'''
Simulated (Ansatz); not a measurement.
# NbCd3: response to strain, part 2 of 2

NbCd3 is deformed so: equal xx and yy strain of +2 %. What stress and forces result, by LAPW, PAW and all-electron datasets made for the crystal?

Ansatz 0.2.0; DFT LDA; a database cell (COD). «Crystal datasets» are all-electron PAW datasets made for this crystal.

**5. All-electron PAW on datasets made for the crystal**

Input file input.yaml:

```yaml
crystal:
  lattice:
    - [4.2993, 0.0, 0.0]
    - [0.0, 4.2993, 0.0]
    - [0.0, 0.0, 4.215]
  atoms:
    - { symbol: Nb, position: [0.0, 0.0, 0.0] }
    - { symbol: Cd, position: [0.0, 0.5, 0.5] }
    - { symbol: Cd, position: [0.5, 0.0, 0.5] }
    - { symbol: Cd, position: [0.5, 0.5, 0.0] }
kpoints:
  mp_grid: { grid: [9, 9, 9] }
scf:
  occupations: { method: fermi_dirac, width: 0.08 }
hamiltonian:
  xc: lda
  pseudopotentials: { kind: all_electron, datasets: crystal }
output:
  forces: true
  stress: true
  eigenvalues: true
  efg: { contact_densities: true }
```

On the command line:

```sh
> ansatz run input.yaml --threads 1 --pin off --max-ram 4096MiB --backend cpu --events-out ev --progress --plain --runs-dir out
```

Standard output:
'''

● **REQUIREMENT**: When you respond, give the whole listing again exactly as written.

● **ANSWER AREA**:
Simulated (Ansatz); not a measurement.
# NbCd3: response to strain, part 2 of 2

NbCd3 is deformed so: equal xx and yy strain of +2 %. What stress and forces result, by LAPW, PAW and all-electron datasets made for the crystal?

Ansatz 0.2.0; DFT LDA; a database cell (COD). «Crystal datasets» are all-electron PAW datasets made for this crystal.

**5. All-electron PAW on datasets made for the crystal**

Input file input.yaml:

```yaml
crystal:
  lattice:
    - [4.2993, 0.0, 0.0]
    - [0.0, 4.2993, 0.0]
    - [0.0, 0.0, 4.215]
  atoms:
    - { symbol: Nb, position: [0.0, 0.0, 0.0] }
    - { symbol: Cd, position: [0.0, 0.5, 0.5] }
    - { symbol: Cd, position: [0.5, 0.0, 0.5] }
    - { symbol: Cd, position: [0.5, 0.5, 0.0] }
kpoints:
  mp_grid: { grid: [9, 9, 9] }
scf:
  occupations: { method: fermi_dirac, width: 0.08 }
hamiltonian:
  xc: lda
  pseudopotentials: { kind: all_electron, datasets: crystal }
output:
  forces: true
  stress: true
  eigenvalues: true
  efg: { contact_densities: true }
```

On the command line:

```sh
> ansatz run input.yaml --threads 1 --pin off --max-ram 4096MiB --backend cpu --events-out ev --progress --plain --runs-dir out
```

Standard output:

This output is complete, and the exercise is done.